_Assignment:_ Set down the full listing exactly, character for character.

_Entries provided:_
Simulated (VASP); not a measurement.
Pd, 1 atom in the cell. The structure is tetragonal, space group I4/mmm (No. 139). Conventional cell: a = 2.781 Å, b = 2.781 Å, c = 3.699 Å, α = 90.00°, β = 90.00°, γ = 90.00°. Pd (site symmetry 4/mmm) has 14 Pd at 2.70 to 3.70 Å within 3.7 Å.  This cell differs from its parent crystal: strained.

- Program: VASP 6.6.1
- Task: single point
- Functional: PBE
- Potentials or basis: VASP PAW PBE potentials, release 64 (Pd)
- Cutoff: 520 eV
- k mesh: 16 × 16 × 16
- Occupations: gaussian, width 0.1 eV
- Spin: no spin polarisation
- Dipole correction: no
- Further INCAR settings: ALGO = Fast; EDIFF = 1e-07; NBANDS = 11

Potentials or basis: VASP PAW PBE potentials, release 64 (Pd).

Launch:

_Task output:_
Simulated (VASP); not a measurement.
Pd, 1 atom in the cell. The structure is tetragonal, space group I4/mmm (No. 139). Conventional cell: a = 2.781 Å, b = 2.781 Å, c = 3.699 Å, α = 90.00°, β = 90.00°, γ = 90.00°. Pd (site symmetry 4/mmm) has 14 Pd at 2.70 to 3.70 Å within 3.7 Å.  This cell differs from its parent crystal: strained.

- Program: VASP 6.6.1
- Task: single point
- Functional: PBE
- Potentials or basis: VASP PAW PBE potentials, release 64 (Pd)
- Cutoff: 520 eV
- k mesh: 16 × 16 × 16
- Occupations: gaussian, width 0.1 eV
- Spin: no spin polarisation
- Dipole correction: no
- Further INCAR settings: ALGO = Fast; EDIFF = 1e-07; NBANDS = 11

Potentials or basis: VASP PAW PBE potentials, release 64 (Pd).

Launch:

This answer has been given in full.